== GIVEN INFORMATION ==

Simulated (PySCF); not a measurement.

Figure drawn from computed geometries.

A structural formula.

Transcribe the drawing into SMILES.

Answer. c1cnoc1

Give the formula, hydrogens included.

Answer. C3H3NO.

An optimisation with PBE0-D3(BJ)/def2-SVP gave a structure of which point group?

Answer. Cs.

===

* **ACTION ITEM**
Extract the listing in its entirety and repeat it exactly.

* **TASK ANSWER**
Simulated (PySCF); not a measurement.

Figure drawn from computed geometries.

A structural formula.

Transcribe the drawing into SMILES.

Answer. c1cnoc1

Give the formula, hydrogens included.

Answer. C3H3NO.

An optimisation with PBE0-D3(BJ)/def2-SVP gave a structure of which point group?

Answer. Cs.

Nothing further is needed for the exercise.